━━━

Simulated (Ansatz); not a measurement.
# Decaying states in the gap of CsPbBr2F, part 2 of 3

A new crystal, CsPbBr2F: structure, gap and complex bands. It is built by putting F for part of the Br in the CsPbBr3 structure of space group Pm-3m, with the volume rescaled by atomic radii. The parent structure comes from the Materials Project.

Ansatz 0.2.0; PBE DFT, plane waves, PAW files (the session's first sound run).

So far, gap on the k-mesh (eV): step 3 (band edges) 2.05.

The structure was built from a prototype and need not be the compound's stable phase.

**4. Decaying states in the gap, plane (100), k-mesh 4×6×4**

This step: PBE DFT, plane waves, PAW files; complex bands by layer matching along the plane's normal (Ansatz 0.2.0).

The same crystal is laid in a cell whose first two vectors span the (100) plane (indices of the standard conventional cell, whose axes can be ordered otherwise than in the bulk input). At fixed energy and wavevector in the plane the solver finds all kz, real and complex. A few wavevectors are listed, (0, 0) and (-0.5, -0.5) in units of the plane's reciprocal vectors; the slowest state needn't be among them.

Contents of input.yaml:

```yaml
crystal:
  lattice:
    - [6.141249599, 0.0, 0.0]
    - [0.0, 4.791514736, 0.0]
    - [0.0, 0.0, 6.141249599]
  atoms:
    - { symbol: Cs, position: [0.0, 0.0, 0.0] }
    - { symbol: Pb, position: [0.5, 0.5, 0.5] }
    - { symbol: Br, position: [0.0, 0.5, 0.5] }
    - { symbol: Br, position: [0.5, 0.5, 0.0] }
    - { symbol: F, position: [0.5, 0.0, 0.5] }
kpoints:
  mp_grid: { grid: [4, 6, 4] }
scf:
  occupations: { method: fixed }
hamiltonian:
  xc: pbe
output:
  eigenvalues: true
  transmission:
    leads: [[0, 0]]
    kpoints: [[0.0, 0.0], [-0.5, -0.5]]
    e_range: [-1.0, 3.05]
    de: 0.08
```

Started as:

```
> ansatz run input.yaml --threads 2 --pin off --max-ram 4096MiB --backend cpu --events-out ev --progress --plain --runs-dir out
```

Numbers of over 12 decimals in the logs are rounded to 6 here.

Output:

━━━

▶ Work task
The lines to copy run from the start of the records above through the line holding "Ansatz 0.2.0; PBE"; give them exactly, both ends included, and nothing else.

▶ Expected answer
Simulated (Ansatz); not a measurement.
# Decaying states in the gap of CsPbBr2F, part 2 of 3

A new crystal, CsPbBr2F: structure, gap and complex bands. It is built by putting F for part of the Br in the CsPbBr3 structure of space group Pm-3m, with the volume rescaled by atomic radii. The parent structure comes from the Materials Project.

Ansatz 0.2.0; PBE DFT, plane waves, PAW files (the session's first sound run).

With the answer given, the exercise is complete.